WORK ORDER
A faithful, complete copy of the records is required.

RAW DATA
════════

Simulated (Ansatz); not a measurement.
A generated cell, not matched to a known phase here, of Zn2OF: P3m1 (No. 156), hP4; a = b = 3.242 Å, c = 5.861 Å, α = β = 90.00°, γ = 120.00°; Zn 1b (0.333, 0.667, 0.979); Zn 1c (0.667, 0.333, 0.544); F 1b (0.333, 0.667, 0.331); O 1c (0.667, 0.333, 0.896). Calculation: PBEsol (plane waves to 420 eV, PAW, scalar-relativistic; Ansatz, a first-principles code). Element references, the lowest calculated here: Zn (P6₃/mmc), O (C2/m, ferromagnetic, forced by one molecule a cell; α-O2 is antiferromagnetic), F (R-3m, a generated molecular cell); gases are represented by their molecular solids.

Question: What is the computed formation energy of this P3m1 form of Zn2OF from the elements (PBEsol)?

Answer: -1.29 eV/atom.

════════

EXERCISE ANSWER
Simulated (Ansatz); not a measurement.
A generated cell, not matched to a known phase here, of Zn2OF: P3m1 (No. 156), hP4; a = b = 3.242 Å, c = 5.861 Å, α = β = 90.00°, γ = 120.00°; Zn 1b (0.333, 0.667, 0.979); Zn 1c (0.667, 0.333, 0.544); F 1b (0.333, 0.667, 0.331); O 1c (0.667, 0.333, 0.896). Calculation: PBEsol (plane waves to 420 eV, PAW, scalar-relativistic; Ansatz, a first-principles code). Element references, the lowest calculated here: Zn (P6₃/mmc), O (C2/m, ferromagnetic, forced by one molecule a cell; α-O2 is antiferromagnetic), F (R-3m, a generated molecular cell); gases are represented by their molecular solids.

Question: What is the computed formation energy of this P3m1 form of Zn2OF from the elements (PBEsol)?

Answer: -1.29 eV/atom.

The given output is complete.